ACTIVITY
The line containing "Computed with Cantera" marks the end: quote every line from the start of the records below through it, word for word.

[SUPPLIED ENTRIES Boundary: Start]

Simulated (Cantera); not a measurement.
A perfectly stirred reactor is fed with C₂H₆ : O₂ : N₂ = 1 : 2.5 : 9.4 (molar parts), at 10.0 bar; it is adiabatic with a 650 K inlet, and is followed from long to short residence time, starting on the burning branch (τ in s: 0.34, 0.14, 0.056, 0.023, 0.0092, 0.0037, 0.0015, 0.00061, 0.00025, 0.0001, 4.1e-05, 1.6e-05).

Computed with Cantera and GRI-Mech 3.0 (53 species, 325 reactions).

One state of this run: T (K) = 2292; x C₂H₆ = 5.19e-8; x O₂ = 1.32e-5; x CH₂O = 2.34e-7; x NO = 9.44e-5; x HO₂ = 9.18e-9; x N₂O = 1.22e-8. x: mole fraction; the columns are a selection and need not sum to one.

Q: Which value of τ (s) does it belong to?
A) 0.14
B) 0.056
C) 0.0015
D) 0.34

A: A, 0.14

[SUPPLIED ENTRIES Boundary: End]

RESULT
Simulated (Cantera); not a measurement.
A perfectly stirred reactor is fed with C₂H₆ : O₂ : N₂ = 1 : 2.5 : 9.4 (molar parts), at 10.0 bar; it is adiabatic with a 650 K inlet, and is followed from long to short residence time, starting on the burning branch (τ in s: 0.34, 0.14, 0.056, 0.023, 0.0092, 0.0037, 0.0015, 0.00061, 0.00025, 0.0001, 4.1e-05, 1.6e-05).

Computed with Cantera and GRI-Mech 3.0 (53 species, 325 reactions).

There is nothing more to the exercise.